• • • •
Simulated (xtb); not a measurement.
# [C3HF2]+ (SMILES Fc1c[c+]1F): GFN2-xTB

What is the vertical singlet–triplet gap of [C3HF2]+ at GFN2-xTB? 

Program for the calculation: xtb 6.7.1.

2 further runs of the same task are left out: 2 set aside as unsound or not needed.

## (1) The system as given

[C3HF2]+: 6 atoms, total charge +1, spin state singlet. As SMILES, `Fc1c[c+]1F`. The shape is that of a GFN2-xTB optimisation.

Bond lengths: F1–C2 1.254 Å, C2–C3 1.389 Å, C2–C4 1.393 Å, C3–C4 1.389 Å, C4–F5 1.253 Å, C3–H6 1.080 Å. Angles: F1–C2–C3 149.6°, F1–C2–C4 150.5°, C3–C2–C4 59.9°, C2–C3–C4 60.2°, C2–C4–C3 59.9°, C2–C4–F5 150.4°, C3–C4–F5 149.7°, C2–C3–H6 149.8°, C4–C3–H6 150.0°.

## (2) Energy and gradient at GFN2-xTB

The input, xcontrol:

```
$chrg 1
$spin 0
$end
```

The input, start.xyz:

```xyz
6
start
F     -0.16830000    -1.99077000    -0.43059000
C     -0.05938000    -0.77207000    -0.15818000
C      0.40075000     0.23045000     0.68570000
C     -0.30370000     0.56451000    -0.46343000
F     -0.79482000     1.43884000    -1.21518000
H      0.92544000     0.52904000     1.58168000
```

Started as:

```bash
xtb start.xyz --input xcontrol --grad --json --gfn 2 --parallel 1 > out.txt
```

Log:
• • • •

__WORK ITEM__.
Produce the lines from the top of the listing through the "2 further runs" line exactly as they appear, with no additional output.

__WORKED SOLUTION__.
Simulated (xtb); not a measurement.
# [C3HF2]+ (SMILES Fc1c[c+]1F): GFN2-xTB

What is the vertical singlet–triplet gap of [C3HF2]+ at GFN2-xTB? 

Program for the calculation: xtb 6.7.1.

2 further runs of the same task are left out: 2 set aside as unsound or not needed.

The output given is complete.